*** Block opens ***

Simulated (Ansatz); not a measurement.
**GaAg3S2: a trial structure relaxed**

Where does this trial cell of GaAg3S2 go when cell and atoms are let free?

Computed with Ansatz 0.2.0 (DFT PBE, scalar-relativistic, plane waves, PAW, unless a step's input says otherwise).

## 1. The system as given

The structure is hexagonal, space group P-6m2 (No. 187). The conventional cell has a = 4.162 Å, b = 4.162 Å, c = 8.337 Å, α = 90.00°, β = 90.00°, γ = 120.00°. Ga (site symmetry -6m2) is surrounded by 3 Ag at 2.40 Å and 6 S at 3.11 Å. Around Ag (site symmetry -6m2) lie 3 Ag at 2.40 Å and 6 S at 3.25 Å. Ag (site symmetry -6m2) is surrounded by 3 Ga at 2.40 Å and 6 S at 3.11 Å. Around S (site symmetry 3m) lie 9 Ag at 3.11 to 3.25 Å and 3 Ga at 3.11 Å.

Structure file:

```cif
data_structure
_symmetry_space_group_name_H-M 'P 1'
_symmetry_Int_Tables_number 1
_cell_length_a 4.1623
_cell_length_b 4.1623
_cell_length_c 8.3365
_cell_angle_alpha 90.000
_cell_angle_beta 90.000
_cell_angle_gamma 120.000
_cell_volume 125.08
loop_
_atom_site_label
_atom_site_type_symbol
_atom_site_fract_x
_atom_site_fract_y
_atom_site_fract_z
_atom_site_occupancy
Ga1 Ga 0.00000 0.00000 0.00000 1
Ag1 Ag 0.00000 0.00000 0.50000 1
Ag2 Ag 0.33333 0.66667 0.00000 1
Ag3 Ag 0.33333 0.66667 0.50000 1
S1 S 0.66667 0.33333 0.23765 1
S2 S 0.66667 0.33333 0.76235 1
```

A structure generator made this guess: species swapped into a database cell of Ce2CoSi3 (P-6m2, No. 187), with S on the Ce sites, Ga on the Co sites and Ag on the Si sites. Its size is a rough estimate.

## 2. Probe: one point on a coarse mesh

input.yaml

*** Block closes ***

→ **Work item**:
All that belongs in the answer is an exact copy of the lines from the start of the records above through the line with "## 2. Probe: one point on a coarse mesh".

→ **Worked solution**:
Simulated (Ansatz); not a measurement.
**GaAg3S2: a trial structure relaxed**

Where does this trial cell of GaAg3S2 go when cell and atoms are let free?

Computed with Ansatz 0.2.0 (DFT PBE, scalar-relativistic, plane waves, PAW, unless a step's input says otherwise).

## 1. The system as given

The structure is hexagonal, space group P-6m2 (No. 187). The conventional cell has a = 4.162 Å, b = 4.162 Å, c = 8.337 Å, α = 90.00°, β = 90.00°, γ = 120.00°. Ga (site symmetry -6m2) is surrounded by 3 Ag at 2.40 Å and 6 S at 3.11 Å. Around Ag (site symmetry -6m2) lie 3 Ag at 2.40 Å and 6 S at 3.25 Å. Ag (site symmetry -6m2) is surrounded by 3 Ga at 2.40 Å and 6 S at 3.11 Å. Around S (site symmetry 3m) lie 9 Ag at 3.11 to 3.25 Å and 3 Ga at 3.11 Å.

Structure file:

```cif
data_structure
_symmetry_space_group_name_H-M 'P 1'
_symmetry_Int_Tables_number 1
_cell_length_a 4.1623
_cell_length_b 4.1623
_cell_length_c 8.3365
_cell_angle_alpha 90.000
_cell_angle_beta 90.000
_cell_angle_gamma 120.000
_cell_volume 125.08
loop_
_atom_site_label
_atom_site_type_symbol
_atom_site_fract_x
_atom_site_fract_y
_atom_site_fract_z
_atom_site_occupancy
Ga1 Ga 0.00000 0.00000 0.00000 1
Ag1 Ag 0.00000 0.00000 0.50000 1
Ag2 Ag 0.33333 0.66667 0.00000 1
Ag3 Ag 0.33333 0.66667 0.50000 1
S1 S 0.66667 0.33333 0.23765 1
S2 S 0.66667 0.33333 0.76235 1
```

A structure generator made this guess: species swapped into a database cell of Ce2CoSi3 (P-6m2, No. 187), with S on the Ce sites, Ga on the Co sites and Ag on the Si sites. Its size is a rough estimate.

## 2. Probe: one point on a coarse mesh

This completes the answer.